Dataset entries.
- - - -
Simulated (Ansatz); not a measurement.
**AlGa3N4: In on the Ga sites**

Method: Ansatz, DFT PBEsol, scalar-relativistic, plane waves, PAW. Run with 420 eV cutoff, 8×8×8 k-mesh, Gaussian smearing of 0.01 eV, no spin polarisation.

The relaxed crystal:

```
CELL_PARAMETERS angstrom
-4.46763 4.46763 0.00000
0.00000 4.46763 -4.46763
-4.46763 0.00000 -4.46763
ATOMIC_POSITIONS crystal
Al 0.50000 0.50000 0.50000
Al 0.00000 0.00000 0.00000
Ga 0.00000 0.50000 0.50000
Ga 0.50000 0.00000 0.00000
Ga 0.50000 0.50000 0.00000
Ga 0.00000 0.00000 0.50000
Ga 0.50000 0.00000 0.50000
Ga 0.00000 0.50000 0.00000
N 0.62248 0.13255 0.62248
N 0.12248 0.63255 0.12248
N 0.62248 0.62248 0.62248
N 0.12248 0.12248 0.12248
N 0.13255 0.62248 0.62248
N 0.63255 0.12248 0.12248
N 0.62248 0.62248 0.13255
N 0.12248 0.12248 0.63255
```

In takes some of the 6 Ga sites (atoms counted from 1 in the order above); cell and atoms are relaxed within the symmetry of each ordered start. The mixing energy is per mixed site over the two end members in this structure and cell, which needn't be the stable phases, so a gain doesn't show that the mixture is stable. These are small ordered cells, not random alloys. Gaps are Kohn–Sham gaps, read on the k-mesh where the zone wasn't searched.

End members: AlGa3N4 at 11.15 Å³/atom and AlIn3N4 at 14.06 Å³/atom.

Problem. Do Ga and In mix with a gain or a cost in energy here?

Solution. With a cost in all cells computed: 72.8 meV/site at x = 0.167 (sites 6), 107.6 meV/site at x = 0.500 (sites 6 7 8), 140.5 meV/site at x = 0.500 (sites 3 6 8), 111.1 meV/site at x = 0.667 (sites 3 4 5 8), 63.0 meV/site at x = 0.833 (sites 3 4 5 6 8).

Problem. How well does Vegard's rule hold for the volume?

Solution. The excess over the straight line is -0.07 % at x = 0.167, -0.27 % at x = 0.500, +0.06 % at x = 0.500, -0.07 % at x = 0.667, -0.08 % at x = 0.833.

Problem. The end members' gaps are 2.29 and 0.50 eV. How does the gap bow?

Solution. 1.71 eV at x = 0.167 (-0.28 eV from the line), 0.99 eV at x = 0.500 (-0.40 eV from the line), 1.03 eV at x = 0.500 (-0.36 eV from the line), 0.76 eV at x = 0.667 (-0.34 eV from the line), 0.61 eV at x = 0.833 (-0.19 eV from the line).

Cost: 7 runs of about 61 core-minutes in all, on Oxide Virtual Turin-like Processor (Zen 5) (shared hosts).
- - - -

Work instruction. When you reach the line that contains "Problem. The end", stop; that line and every line before it, from the very first line of the data, should be restated word for word.

Written answer.
Simulated (Ansatz); not a measurement.
**AlGa3N4: In on the Ga sites**

Method: Ansatz, DFT PBEsol, scalar-relativistic, plane waves, PAW. Run with 420 eV cutoff, 8×8×8 k-mesh, Gaussian smearing of 0.01 eV, no spin polarisation.

The relaxed crystal:

```
CELL_PARAMETERS angstrom
-4.46763 4.46763 0.00000
0.00000 4.46763 -4.46763
-4.46763 0.00000 -4.46763
ATOMIC_POSITIONS crystal
Al 0.50000 0.50000 0.50000
Al 0.00000 0.00000 0.00000
Ga 0.00000 0.50000 0.50000
Ga 0.50000 0.00000 0.00000
Ga 0.50000 0.50000 0.00000
Ga 0.00000 0.00000 0.50000
Ga 0.50000 0.00000 0.50000
Ga 0.00000 0.50000 0.00000
N 0.62248 0.13255 0.62248
N 0.12248 0.63255 0.12248
N 0.62248 0.62248 0.62248
N 0.12248 0.12248 0.12248
N 0.13255 0.62248 0.62248
N 0.63255 0.12248 0.12248
N 0.62248 0.62248 0.13255
N 0.12248 0.12248 0.63255
```

In takes some of the 6 Ga sites (atoms counted from 1 in the order above); cell and atoms are relaxed within the symmetry of each ordered start. The mixing energy is per mixed site over the two end members in this structure and cell, which needn't be the stable phases, so a gain doesn't show that the mixture is stable. These are small ordered cells, not random alloys. Gaps are Kohn–Sham gaps, read on the k-mesh where the zone wasn't searched.

End members: AlGa3N4 at 11.15 Å³/atom and AlIn3N4 at 14.06 Å³/atom.

Problem. Do Ga and In mix with a gain or a cost in energy here?

Solution. With a cost in all cells computed: 72.8 meV/site at x = 0.167 (sites 6), 107.6 meV/site at x = 0.500 (sites 6 7 8), 140.5 meV/site at x = 0.500 (sites 3 6 8), 111.1 meV/site at x = 0.667 (sites 3 4 5 8), 63.0 meV/site at x = 0.833 (sites 3 4 5 6 8).

Problem. How well does Vegard's rule hold for the volume?

Solution. The excess over the straight line is -0.07 % at x = 0.167, -0.27 % at x = 0.500, +0.06 % at x = 0.500, -0.07 % at x = 0.667, -0.08 % at x = 0.833.

Problem. The end members' gaps are 2.29 and 0.50 eV. How does the gap bow?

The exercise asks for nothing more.